# Entries supplied
------------------------------

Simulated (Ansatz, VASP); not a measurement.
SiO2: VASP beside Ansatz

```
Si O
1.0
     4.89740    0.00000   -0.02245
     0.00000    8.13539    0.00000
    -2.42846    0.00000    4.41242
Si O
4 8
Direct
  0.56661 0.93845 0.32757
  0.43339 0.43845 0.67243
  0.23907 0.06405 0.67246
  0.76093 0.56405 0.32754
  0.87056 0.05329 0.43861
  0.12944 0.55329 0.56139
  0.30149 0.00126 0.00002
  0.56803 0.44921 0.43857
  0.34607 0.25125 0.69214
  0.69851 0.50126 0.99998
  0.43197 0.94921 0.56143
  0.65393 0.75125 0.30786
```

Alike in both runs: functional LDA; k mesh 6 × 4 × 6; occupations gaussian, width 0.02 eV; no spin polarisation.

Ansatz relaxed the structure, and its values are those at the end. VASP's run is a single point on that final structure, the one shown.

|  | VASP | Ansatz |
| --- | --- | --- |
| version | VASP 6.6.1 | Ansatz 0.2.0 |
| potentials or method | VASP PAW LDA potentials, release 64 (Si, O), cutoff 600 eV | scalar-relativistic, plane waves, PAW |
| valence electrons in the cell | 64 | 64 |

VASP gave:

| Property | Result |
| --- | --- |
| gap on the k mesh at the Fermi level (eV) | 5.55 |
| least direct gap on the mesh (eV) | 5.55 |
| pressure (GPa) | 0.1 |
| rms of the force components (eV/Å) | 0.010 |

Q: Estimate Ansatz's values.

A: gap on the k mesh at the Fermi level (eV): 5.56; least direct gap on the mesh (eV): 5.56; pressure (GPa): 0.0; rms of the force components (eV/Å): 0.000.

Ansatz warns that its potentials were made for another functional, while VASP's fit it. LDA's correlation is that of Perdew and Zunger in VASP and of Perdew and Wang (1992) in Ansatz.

------------------------------

# Brief
Give back, unchanged, the run of lines in the listing above that begins at the line containing "cell | 64 | 64 |" and ends at the line containing "A: gap on the", both included.

# Result
| valence electrons in the cell | 64 | 64 |

VASP gave:

| Property | Result |
| --- | --- |
| gap on the k mesh at the Fermi level (eV) | 5.55 |
| least direct gap on the mesh (eV) | 5.55 |
| pressure (GPa) | 0.1 |
| rms of the force components (eV/Å) | 0.010 |

Q: Estimate Ansatz's values.

A: gap on the k mesh at the Fermi level (eV): 5.56; least direct gap on the mesh (eV): 5.56; pressure (GPa): 0.0; rms of the force components (eV/Å): 0.000.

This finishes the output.